▸ Information
--- START ---
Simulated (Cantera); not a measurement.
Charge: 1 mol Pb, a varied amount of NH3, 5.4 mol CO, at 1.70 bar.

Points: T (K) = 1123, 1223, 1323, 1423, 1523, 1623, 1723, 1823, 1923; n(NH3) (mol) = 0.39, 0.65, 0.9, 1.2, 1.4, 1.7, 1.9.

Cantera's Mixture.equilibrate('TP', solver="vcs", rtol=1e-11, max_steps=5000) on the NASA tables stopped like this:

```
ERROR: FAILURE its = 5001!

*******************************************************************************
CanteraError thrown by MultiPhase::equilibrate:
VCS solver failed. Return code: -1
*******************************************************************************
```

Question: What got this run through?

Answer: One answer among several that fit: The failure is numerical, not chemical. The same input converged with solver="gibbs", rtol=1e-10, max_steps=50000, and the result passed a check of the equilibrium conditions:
--- END ---

▸ Required action
Please set down the entire listing once more, exactly as it stands.

▸ Your solution
Simulated (Cantera); not a measurement.
Charge: 1 mol Pb, a varied amount of NH3, 5.4 mol CO, at 1.70 bar.

Points: T (K) = 1123, 1223, 1323, 1423, 1523, 1623, 1723, 1823, 1923; n(NH3) (mol) = 0.39, 0.65, 0.9, 1.2, 1.4, 1.7, 1.9.

Cantera's Mixture.equilibrate('TP', solver="vcs", rtol=1e-11, max_steps=5000) on the NASA tables stopped like this:

```
ERROR: FAILURE its = 5001!

*******************************************************************************
CanteraError thrown by MultiPhase::equilibrate:
VCS solver failed. Return code: -1
*******************************************************************************
```

Question: What got this run through?

Answer: One answer among several that fit: The failure is numerical, not chemical. The same input converged with solver="gibbs", rtol=1e-10, max_steps=50000, and the result passed a check of the equilibrium conditions:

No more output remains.